**Work task**
Repeat all of the records verbatim.

**Record extracts**
##########

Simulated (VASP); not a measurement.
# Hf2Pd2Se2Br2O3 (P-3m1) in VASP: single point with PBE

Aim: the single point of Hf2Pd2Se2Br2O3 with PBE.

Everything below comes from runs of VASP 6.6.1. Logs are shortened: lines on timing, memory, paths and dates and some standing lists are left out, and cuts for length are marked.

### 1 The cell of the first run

##########

**Task result**
Simulated (VASP); not a measurement.
# Hf2Pd2Se2Br2O3 (P-3m1) in VASP: single point with PBE

Aim: the single point of Hf2Pd2Se2Br2O3 with PBE.

Everything below comes from runs of VASP 6.6.1. Logs are shortened: lines on timing, memory, paths and dates and some standing lists are left out, and cuts for length are marked.

### 1 The cell of the first run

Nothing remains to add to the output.